*ASSIGNMENT*
Return exactly those lines of the material below that fall between the line holding "# Na in place of K: KI and NaI" and the line holding "Formation energies are", inclusive.

⟨

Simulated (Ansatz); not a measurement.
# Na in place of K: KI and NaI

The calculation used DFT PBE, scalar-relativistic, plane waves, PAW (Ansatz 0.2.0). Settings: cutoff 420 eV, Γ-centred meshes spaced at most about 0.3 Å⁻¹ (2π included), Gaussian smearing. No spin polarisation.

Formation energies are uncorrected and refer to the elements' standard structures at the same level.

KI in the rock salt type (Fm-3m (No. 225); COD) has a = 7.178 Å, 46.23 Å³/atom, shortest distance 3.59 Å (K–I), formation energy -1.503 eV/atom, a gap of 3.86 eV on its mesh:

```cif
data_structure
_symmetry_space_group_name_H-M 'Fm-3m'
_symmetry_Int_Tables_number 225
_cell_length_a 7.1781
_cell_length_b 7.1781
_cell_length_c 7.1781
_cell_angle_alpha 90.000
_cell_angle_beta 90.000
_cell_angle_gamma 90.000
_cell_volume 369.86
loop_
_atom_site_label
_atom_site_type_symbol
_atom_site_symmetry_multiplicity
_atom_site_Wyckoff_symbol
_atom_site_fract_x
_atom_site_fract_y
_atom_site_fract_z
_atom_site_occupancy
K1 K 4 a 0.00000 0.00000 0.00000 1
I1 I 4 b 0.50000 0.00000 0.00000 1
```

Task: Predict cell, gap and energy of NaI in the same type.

⟩

*TASK OUTPUT*
# Na in place of K: KI and NaI

The calculation used DFT PBE, scalar-relativistic, plane waves, PAW (Ansatz 0.2.0). Settings: cutoff 420 eV, Γ-centred meshes spaced at most about 0.3 Å⁻¹ (2π included), Gaussian smearing. No spin polarisation.

Formation energies are uncorrected and refer to the elements' standard structures at the same level.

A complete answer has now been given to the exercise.